◆ Work task
What appears from the first line of the data below through the line containing "2 inputs are", both included, should be copied exactly, and nothing else.

[[ Entries supplied open ]]

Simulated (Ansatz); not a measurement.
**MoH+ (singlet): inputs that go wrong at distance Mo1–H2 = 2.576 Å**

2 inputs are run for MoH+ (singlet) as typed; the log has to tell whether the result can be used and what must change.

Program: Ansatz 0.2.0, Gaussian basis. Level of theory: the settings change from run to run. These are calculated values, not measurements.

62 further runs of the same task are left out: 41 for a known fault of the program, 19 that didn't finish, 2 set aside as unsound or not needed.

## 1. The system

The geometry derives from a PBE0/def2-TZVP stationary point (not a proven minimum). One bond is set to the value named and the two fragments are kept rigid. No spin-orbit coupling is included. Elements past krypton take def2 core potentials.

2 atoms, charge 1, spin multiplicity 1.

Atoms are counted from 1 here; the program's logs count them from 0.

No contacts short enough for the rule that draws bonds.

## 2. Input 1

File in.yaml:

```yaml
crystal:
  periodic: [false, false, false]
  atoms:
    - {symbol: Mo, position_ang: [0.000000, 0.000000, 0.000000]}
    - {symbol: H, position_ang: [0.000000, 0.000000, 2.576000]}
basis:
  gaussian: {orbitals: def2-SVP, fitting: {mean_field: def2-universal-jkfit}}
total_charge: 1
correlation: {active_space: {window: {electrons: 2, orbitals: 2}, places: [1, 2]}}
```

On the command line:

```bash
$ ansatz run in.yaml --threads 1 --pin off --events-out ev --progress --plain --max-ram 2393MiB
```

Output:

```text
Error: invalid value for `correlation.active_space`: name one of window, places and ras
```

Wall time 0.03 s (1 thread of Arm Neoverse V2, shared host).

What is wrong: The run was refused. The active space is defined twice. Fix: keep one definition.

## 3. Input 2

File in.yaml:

[[ Entries supplied closed ]]

◆ Exercise solution
Simulated (Ansatz); not a measurement.
**MoH+ (singlet): inputs that go wrong at distance Mo1–H2 = 2.576 Å**

2 inputs are run for MoH+ (singlet) as typed; the log has to tell whether the result can be used and what must change.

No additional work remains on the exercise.